EXERCISE. Keep only the lines from the start of the data through the line containing "Wanted: the energy", and output them exactly.

SUPPLIED DATA.

'''

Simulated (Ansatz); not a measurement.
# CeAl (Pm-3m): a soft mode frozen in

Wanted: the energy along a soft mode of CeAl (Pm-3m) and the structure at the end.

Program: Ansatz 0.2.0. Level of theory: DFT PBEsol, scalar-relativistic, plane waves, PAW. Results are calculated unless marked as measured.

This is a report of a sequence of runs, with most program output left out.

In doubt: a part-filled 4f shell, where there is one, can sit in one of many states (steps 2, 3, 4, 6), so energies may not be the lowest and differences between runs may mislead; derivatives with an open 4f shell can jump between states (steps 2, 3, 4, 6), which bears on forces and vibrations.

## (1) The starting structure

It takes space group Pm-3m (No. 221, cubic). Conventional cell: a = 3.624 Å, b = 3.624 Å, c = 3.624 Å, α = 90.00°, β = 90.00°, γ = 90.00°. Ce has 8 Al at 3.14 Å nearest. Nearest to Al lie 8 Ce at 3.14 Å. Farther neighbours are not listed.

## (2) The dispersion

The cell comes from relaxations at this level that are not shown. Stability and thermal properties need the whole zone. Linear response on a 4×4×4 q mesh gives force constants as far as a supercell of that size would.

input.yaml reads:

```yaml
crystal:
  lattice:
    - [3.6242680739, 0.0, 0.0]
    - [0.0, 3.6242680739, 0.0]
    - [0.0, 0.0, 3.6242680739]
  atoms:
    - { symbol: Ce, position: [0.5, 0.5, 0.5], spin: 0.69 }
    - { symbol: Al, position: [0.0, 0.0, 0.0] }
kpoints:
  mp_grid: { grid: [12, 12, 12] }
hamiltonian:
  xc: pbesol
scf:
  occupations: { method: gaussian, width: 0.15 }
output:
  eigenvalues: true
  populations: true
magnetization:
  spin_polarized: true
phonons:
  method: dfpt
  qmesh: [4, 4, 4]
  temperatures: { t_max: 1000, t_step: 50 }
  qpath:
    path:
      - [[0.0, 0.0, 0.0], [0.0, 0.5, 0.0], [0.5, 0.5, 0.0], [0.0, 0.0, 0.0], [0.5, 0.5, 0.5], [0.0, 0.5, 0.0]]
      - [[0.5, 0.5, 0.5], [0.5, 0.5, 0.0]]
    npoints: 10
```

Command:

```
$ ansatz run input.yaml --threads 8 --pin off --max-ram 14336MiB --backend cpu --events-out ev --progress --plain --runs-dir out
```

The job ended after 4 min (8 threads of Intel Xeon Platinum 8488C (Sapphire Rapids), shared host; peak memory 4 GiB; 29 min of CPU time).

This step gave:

'''

WRITTEN SOLUTION.
Simulated (Ansatz); not a measurement.
# CeAl (Pm-3m): a soft mode frozen in

Wanted: the energy along a soft mode of CeAl (Pm-3m) and the structure at the end.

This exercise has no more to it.